-- Data provided --

▬▬▬

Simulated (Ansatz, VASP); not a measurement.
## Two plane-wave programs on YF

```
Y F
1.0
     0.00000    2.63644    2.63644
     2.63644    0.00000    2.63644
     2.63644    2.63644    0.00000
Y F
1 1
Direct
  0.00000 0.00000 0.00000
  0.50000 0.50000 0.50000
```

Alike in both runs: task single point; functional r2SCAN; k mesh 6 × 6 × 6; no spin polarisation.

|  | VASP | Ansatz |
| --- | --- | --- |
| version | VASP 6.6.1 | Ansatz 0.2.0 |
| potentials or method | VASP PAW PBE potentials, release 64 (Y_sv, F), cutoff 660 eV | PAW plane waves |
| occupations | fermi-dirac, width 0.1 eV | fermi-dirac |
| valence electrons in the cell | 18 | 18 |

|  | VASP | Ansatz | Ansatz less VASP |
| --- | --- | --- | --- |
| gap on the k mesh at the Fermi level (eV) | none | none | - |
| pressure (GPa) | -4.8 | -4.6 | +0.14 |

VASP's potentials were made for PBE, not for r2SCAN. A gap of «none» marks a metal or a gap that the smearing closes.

▬▬▬

-- Exercise --
As listed above, the lines from the line with "Ansatz 0.2.0 |" to the line with "-4.6 | +0.14 |" are to be echoed exactly, with both ends included and nothing added.

-- Exercise output --
| version | VASP 6.6.1 | Ansatz 0.2.0 |
| potentials or method | VASP PAW PBE potentials, release 64 (Y_sv, F), cutoff 660 eV | PAW plane waves |
| occupations | fermi-dirac, width 0.1 eV | fermi-dirac |
| valence electrons in the cell | 18 | 18 |

|  | VASP | Ansatz | Ansatz less VASP |
| --- | --- | --- | --- |
| gap on the k mesh at the Fermi level (eV) | none | none | - |
| pressure (GPa) | -4.8 | -4.6 | +0.14 |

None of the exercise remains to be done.